Content starts

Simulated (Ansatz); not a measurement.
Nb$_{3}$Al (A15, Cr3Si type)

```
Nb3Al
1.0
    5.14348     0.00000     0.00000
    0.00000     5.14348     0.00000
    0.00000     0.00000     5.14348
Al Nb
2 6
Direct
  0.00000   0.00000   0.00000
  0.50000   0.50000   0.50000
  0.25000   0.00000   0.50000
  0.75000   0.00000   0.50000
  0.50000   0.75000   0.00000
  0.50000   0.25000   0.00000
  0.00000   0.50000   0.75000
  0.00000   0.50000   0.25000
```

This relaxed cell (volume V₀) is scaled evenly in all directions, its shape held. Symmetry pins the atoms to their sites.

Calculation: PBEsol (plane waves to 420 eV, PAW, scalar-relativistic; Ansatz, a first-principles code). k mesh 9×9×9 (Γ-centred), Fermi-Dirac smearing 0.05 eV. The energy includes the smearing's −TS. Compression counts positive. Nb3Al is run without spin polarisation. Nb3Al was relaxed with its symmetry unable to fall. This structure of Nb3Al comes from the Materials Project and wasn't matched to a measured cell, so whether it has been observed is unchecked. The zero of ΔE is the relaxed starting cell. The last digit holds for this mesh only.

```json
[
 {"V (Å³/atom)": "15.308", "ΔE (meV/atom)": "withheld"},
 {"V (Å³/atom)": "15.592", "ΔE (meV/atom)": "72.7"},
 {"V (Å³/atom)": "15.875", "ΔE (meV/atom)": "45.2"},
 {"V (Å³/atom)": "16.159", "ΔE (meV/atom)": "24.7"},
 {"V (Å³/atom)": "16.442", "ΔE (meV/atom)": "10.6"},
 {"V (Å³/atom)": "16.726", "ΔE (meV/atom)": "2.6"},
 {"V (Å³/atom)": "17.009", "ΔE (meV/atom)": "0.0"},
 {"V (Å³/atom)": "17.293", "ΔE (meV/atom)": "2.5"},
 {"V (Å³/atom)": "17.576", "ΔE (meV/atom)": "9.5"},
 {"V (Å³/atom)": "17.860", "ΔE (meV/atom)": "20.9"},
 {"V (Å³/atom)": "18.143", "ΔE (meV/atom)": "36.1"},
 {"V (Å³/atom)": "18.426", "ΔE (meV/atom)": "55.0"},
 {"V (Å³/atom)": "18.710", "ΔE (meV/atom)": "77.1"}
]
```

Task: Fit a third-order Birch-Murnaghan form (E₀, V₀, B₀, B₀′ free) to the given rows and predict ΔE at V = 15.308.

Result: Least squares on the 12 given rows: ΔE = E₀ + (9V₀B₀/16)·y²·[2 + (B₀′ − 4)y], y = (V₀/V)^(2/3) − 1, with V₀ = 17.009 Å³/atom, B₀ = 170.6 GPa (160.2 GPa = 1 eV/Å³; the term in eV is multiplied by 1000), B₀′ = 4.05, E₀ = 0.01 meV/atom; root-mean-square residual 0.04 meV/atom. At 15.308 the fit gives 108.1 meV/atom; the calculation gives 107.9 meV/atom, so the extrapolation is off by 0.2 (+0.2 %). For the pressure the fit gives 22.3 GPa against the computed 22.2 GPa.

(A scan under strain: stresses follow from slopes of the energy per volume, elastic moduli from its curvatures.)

Content ends

EXERCISE: Please give back exactly the lines of the listing above that run from the one containing "Calculation: PBEsol (plane" through the one containing "Result: Least squares", and only those.

RESULT:
Calculation: PBEsol (plane waves to 420 eV, PAW, scalar-relativistic; Ansatz, a first-principles code). k mesh 9×9×9 (Γ-centred), Fermi-Dirac smearing 0.05 eV. The energy includes the smearing's −TS. Compression counts positive. Nb3Al is run without spin polarisation. Nb3Al was relaxed with its symmetry unable to fall. This structure of Nb3Al comes from the Materials Project and wasn't matched to a measured cell, so whether it has been observed is unchecked. The zero of ΔE is the relaxed starting cell. The last digit holds for this mesh only.

```json
[
 {"V (Å³/atom)": "15.308", "ΔE (meV/atom)": "withheld"},
 {"V (Å³/atom)": "15.592", "ΔE (meV/atom)": "72.7"},
 {"V (Å³/atom)": "15.875", "ΔE (meV/atom)": "45.2"},
 {"V (Å³/atom)": "16.159", "ΔE (meV/atom)": "24.7"},
 {"V (Å³/atom)": "16.442", "ΔE (meV/atom)": "10.6"},
 {"V (Å³/atom)": "16.726", "ΔE (meV/atom)": "2.6"},
 {"V (Å³/atom)": "17.009", "ΔE (meV/atom)": "0.0"},
 {"V (Å³/atom)": "17.293", "ΔE (meV/atom)": "2.5"},
 {"V (Å³/atom)": "17.576", "ΔE (meV/atom)": "9.5"},
 {"V (Å³/atom)": "17.860", "ΔE (meV/atom)": "20.9"},
 {"V (Å³/atom)": "18.143", "ΔE (meV/atom)": "36.1"},
 {"V (Å³/atom)": "18.426", "ΔE (meV/atom)": "55.0"},
 {"V (Å³/atom)": "18.710", "ΔE (meV/atom)": "77.1"}
]
```

Task: Fit a third-order Birch-Murnaghan form (E₀, V₀, B₀, B₀′ free) to the given rows and predict ΔE at V = 15.308.

Result: Least squares on the 12 given rows: ΔE = E₀ + (9V₀B₀/16)·y²·[2 + (B₀′ − 4)y], y = (V₀/V)^(2/3) − 1, with V₀ = 17.009 Å³/atom, B₀ = 170.6 GPa (160.2 GPa = 1 eV/Å³; the term in eV is multiplied by 1000), B₀′ = 4.05, E₀ = 0.01 meV/atom; root-mean-square residual 0.04 meV/atom. At 15.308 the fit gives 108.1 meV/atom; the calculation gives 107.9 meV/atom, so the extrapolation is off by 0.2 (+0.2 %). For the pressure the fit gives 22.3 GPa against the computed 22.2 GPa.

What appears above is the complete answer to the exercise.